(Requirement) Once you have read the listing, output it exactly and completely.

··· Information

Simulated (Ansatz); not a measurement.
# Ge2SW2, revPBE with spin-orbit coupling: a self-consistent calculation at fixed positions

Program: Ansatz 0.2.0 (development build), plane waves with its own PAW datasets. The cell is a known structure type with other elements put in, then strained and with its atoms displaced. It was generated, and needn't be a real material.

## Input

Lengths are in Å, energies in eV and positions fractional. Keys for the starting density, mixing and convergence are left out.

······

(Exercise solution)
Simulated (Ansatz); not a measurement.
# Ge2SW2, revPBE with spin-orbit coupling: a self-consistent calculation at fixed positions

Program: Ansatz 0.2.0 (development build), plane waves with its own PAW datasets. The cell is a known structure type with other elements put in, then strained and with its atoms displaced. It was generated, and needn't be a real material.

## Input

Lengths are in Å, energies in eV and positions fractional. Keys for the starting density, mixing and convergence are left out.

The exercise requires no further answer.